§ **WORK TASK**:
A verbatim reproduction of the lines below, from the line containing "VASP 6.6.1 and Ansatz 0.2.0." through the line containing "Numbers of over", both ends included, is the whole required output.

§ **DATASET EXCERPTS**:
- - - -
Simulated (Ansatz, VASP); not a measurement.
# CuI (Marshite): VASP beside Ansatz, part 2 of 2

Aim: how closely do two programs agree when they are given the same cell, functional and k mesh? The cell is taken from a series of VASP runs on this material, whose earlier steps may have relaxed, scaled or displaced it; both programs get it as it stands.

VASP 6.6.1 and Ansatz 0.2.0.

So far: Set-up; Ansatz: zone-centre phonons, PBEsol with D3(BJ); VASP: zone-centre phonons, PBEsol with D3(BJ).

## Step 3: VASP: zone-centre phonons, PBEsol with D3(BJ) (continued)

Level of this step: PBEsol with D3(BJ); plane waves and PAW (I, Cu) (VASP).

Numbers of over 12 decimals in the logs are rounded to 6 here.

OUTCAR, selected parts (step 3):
- - - -

§ **PROBLEM SOLUTION**:
VASP 6.6.1 and Ansatz 0.2.0.

So far: Set-up; Ansatz: zone-centre phonons, PBEsol with D3(BJ); VASP: zone-centre phonons, PBEsol with D3(BJ).

## Step 3: VASP: zone-centre phonons, PBEsol with D3(BJ) (continued)

Level of this step: PBEsol with D3(BJ); plane waves and PAW (I, Cu) (VASP).

Numbers of over 12 decimals in the logs are rounded to 6 here.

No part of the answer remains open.